# [INFORMATION PROVIDED]
**********
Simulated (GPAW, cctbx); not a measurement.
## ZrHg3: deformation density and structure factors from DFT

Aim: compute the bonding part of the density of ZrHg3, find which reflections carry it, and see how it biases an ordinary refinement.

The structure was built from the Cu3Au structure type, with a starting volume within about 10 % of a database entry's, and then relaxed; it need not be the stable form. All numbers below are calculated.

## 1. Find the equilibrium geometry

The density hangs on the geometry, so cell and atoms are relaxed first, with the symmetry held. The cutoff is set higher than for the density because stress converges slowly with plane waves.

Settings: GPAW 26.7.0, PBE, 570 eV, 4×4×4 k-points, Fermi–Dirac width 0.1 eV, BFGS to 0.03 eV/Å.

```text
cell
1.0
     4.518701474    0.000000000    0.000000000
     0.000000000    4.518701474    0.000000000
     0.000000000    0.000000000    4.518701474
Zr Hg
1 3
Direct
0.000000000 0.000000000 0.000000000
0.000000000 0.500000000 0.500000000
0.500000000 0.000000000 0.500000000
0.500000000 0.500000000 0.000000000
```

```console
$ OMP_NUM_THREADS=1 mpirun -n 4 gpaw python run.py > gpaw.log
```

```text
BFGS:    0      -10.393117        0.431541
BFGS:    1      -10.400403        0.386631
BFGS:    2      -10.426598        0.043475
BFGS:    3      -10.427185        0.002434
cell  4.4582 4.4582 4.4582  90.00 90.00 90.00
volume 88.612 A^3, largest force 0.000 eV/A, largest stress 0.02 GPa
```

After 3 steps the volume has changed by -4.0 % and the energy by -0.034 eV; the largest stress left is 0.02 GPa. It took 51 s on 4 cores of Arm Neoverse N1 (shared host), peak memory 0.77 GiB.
**********

# [WORK ORDER]
The whole listing above is to be output exactly.

# [WRITTEN SOLUTION]
Simulated (GPAW, cctbx); not a measurement.
## ZrHg3: deformation density and structure factors from DFT

Aim: compute the bonding part of the density of ZrHg3, find which reflections carry it, and see how it biases an ordinary refinement.

The structure was built from the Cu3Au structure type, with a starting volume within about 10 % of a database entry's, and then relaxed; it need not be the stable form. All numbers below are calculated.

## 1. Find the equilibrium geometry

The density hangs on the geometry, so cell and atoms are relaxed first, with the symmetry held. The cutoff is set higher than for the density because stress converges slowly with plane waves.

Settings: GPAW 26.7.0, PBE, 570 eV, 4×4×4 k-points, Fermi–Dirac width 0.1 eV, BFGS to 0.03 eV/Å.

```text
cell
1.0
     4.518701474    0.000000000    0.000000000
     0.000000000    4.518701474    0.000000000
     0.000000000    0.000000000    4.518701474
Zr Hg
1 3
Direct
0.000000000 0.000000000 0.000000000
0.000000000 0.500000000 0.500000000
0.500000000 0.000000000 0.500000000
0.500000000 0.500000000 0.000000000
```

```console
$ OMP_NUM_THREADS=1 mpirun -n 4 gpaw python run.py > gpaw.log
```

```text
BFGS:    0      -10.393117        0.431541
BFGS:    1      -10.400403        0.386631
BFGS:    2      -10.426598        0.043475
BFGS:    3      -10.427185        0.002434
cell  4.4582 4.4582 4.4582  90.00 90.00 90.00
volume 88.612 A^3, largest force 0.000 eV/A, largest stress 0.02 GPa
```

After 3 steps the volume has changed by -4.0 % and the energy by -0.034 eV; the largest stress left is 0.02 GPa. It took 51 s on 4 cores of Arm Neoverse N1 (shared host), peak memory 0.77 GiB.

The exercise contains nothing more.